Entries shown:
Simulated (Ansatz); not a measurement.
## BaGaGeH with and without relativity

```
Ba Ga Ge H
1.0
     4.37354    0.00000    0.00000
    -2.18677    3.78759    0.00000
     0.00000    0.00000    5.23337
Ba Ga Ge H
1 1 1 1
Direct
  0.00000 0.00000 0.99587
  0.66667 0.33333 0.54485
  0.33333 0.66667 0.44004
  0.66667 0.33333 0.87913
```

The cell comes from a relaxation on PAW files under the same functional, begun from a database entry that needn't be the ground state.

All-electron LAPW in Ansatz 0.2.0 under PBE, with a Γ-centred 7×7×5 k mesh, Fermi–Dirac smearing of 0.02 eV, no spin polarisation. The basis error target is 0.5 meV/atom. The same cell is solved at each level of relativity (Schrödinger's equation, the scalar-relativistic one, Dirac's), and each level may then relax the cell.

Assigned task: Each line in the listing above is to be returned unchanged.

Answer space:
Simulated (Ansatz); not a measurement.
## BaGaGeH with and without relativity

```
Ba Ga Ge H
1.0
     4.37354    0.00000    0.00000
    -2.18677    3.78759    0.00000
     0.00000    0.00000    5.23337
Ba Ga Ge H
1 1 1 1
Direct
  0.00000 0.00000 0.99587
  0.66667 0.33333 0.54485
  0.33333 0.66667 0.44004
  0.66667 0.33333 0.87913
```

The cell comes from a relaxation on PAW files under the same functional, begun from a database entry that needn't be the ground state.

All-electron LAPW in Ansatz 0.2.0 under PBE, with a Γ-centred 7×7×5 k mesh, Fermi–Dirac smearing of 0.02 eV, no spin polarisation. The basis error target is 0.5 meV/atom. The same cell is solved at each level of relativity (Schrödinger's equation, the scalar-relativistic one, Dirac's), and each level may then relax the cell.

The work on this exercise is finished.